* [Action item]:
Please repeat the records below exactly, from the first line through the line containing "0.000 | 1.000 |", and nothing more.

* [Dataset content]:
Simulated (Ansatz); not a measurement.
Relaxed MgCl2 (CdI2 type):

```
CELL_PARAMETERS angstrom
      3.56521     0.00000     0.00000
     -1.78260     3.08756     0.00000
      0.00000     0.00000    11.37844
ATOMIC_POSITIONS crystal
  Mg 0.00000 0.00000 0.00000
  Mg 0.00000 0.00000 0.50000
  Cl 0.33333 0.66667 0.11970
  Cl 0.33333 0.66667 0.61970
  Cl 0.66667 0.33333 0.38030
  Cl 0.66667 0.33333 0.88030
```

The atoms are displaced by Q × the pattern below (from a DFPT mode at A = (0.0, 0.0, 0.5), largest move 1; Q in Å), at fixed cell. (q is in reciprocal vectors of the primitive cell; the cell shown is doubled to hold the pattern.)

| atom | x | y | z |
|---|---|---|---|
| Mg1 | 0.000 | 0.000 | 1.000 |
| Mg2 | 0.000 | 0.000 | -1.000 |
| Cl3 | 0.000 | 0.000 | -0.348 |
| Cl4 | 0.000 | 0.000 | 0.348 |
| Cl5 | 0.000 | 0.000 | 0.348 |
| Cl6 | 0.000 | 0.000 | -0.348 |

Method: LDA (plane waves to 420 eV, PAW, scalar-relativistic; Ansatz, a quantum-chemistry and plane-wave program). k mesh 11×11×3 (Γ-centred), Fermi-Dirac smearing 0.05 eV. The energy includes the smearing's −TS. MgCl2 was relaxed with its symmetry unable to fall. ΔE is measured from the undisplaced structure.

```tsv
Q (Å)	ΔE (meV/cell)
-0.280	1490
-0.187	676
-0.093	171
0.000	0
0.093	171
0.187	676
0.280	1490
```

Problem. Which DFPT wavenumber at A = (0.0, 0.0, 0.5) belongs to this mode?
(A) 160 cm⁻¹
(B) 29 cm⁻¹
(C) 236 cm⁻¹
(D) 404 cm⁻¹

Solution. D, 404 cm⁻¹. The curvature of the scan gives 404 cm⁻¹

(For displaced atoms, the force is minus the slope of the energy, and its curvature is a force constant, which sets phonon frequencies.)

* [Response]:
Simulated (Ansatz); not a measurement.
Relaxed MgCl2 (CdI2 type):

```
CELL_PARAMETERS angstrom
      3.56521     0.00000     0.00000
     -1.78260     3.08756     0.00000
      0.00000     0.00000    11.37844
ATOMIC_POSITIONS crystal
  Mg 0.00000 0.00000 0.00000
  Mg 0.00000 0.00000 0.50000
  Cl 0.33333 0.66667 0.11970
  Cl 0.33333 0.66667 0.61970
  Cl 0.66667 0.33333 0.38030
  Cl 0.66667 0.33333 0.88030
```

The atoms are displaced by Q × the pattern below (from a DFPT mode at A = (0.0, 0.0, 0.5), largest move 1; Q in Å), at fixed cell. (q is in reciprocal vectors of the primitive cell; the cell shown is doubled to hold the pattern.)

| atom | x | y | z |
|---|---|---|---|
| Mg1 | 0.000 | 0.000 | 1.000 |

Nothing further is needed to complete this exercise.